Retype the material exactly, ending with the line containing "mesh | 9 × 7 × 1 |".

# # # # # # #
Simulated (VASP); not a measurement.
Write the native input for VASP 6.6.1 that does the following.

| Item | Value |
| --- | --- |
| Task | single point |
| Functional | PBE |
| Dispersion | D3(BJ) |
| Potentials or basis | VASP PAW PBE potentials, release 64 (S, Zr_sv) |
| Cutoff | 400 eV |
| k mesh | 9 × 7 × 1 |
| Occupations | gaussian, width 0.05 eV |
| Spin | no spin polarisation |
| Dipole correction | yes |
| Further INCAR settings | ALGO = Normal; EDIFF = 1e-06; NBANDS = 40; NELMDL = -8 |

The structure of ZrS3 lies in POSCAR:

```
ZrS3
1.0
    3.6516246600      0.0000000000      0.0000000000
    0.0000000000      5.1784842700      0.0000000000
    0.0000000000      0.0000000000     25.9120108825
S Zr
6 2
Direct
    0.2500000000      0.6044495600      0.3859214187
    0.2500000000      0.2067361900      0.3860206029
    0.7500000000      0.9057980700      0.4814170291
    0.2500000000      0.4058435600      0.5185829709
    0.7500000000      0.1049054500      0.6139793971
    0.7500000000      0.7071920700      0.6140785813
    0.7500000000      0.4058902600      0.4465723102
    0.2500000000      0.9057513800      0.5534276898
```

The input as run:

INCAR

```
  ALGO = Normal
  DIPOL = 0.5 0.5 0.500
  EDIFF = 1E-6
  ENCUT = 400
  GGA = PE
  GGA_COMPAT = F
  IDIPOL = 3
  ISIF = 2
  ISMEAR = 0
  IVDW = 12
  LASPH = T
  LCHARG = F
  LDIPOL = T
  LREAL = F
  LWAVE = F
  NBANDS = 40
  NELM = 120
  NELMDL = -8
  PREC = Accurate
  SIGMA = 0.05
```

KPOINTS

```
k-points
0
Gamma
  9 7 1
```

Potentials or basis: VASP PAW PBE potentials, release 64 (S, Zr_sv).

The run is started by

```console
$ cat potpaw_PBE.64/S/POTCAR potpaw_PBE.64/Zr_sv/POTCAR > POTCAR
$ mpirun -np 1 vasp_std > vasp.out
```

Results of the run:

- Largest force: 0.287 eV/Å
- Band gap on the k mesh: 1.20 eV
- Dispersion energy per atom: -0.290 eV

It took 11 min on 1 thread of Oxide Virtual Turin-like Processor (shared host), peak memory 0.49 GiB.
# # # # # # #

**Written reply:**
Simulated (VASP); not a measurement.
Write the native input for VASP 6.6.1 that does the following.

| Item | Value |
| --- | --- |
| Task | single point |
| Functional | PBE |
| Dispersion | D3(BJ) |
| Potentials or basis | VASP PAW PBE potentials, release 64 (S, Zr_sv) |
| Cutoff | 400 eV |
| k mesh | 9 × 7 × 1 |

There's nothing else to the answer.